------ Information provided

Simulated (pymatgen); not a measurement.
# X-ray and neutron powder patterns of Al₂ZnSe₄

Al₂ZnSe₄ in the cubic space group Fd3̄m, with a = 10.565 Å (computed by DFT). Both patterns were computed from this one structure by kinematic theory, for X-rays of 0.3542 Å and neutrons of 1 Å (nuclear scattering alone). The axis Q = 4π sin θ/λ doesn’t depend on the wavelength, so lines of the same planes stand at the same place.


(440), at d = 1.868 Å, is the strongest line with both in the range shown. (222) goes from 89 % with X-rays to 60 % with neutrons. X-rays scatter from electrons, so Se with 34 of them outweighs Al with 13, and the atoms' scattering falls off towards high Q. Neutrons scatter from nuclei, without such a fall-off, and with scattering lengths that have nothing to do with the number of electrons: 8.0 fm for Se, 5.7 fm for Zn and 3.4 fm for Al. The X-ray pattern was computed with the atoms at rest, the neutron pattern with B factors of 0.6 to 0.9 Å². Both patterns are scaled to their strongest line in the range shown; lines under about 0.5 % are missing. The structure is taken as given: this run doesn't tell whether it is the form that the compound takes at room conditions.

------------

- [Task item] Begin with the line above that has "# X-ray and" and continue through the line that has "Al₂ZnSe₄ in the", setting each one down exactly. Stop there.

- [Response]
# X-ray and neutron powder patterns of Al₂ZnSe₄

Al₂ZnSe₄ in the cubic space group Fd3̄m, with a = 10.565 Å (computed by DFT). Both patterns were computed from this one structure by kinematic theory, for X-rays of 0.3542 Å and neutrons of 1 Å (nuclear scattering alone). The axis Q = 4π sin θ/λ doesn’t depend on the wavelength, so lines of the same planes stand at the same place.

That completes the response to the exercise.